-- Work task --
The whole listing that follows should be printed again, unchanged.

****************
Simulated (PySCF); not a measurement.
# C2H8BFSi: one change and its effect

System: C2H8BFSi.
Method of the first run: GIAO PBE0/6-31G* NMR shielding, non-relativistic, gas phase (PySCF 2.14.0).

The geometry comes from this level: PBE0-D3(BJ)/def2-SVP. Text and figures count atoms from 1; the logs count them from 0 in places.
****************

-- Response area --
Simulated (PySCF); not a measurement.
# C2H8BFSi: one change and its effect

System: C2H8BFSi.
Method of the first run: GIAO PBE0/6-31G* NMR shielding, non-relativistic, gas phase (PySCF 2.14.0).

The geometry comes from this level: PBE0-D3(BJ)/def2-SVP. Text and figures count atoms from 1; the logs count them from 0 in places.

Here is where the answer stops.